▶ Task item: Write the data below out again, unchanged.

Records provided START

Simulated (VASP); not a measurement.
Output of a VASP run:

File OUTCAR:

Records provided END

▶ Exercise output:
Simulated (VASP); not a measurement.
Output of a VASP run:

File OUTCAR:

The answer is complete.